········

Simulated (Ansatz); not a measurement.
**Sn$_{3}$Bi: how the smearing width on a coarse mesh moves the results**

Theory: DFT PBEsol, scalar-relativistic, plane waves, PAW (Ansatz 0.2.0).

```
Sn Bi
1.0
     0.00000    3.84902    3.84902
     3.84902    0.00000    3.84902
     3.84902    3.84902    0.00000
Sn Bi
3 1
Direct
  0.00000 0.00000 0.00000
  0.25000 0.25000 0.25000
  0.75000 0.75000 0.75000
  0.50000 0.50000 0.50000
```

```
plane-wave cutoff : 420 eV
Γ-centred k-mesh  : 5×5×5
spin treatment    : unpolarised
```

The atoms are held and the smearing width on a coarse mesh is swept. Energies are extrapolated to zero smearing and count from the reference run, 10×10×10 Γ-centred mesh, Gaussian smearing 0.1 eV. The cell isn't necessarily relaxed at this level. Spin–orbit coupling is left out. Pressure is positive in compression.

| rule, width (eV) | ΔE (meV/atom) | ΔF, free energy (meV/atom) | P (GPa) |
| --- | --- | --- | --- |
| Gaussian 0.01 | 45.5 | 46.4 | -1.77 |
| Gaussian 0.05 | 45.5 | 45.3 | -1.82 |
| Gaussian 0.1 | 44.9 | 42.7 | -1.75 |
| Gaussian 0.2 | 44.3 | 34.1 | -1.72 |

········

WORK INSTRUCTION
Quote the data above verbatim from its first line to the line that includes "42.7 | -1.75 |", with both boundary lines retained.

WRITTEN RESPONSE
Simulated (Ansatz); not a measurement.
**Sn$_{3}$Bi: how the smearing width on a coarse mesh moves the results**

Theory: DFT PBEsol, scalar-relativistic, plane waves, PAW (Ansatz 0.2.0).

```
Sn Bi
1.0
     0.00000    3.84902    3.84902
     3.84902    0.00000    3.84902
     3.84902    3.84902    0.00000
Sn Bi
3 1
Direct
  0.00000 0.00000 0.00000
  0.25000 0.25000 0.25000
  0.75000 0.75000 0.75000
  0.50000 0.50000 0.50000
```

```
plane-wave cutoff : 420 eV
Γ-centred k-mesh  : 5×5×5
spin treatment    : unpolarised
```

The atoms are held and the smearing width on a coarse mesh is swept. Energies are extrapolated to zero smearing and count from the reference run, 10×10×10 Γ-centred mesh, Gaussian smearing 0.1 eV. The cell isn't necessarily relaxed at this level. Spin–orbit coupling is left out. Pressure is positive in compression.

| rule, width (eV) | ΔE (meV/atom) | ΔF, free energy (meV/atom) | P (GPa) |
| --- | --- | --- | --- |
| Gaussian 0.01 | 45.5 | 46.4 | -1.77 |
| Gaussian 0.05 | 45.5 | 45.3 | -1.82 |
| Gaussian 0.1 | 44.9 | 42.7 | -1.75 |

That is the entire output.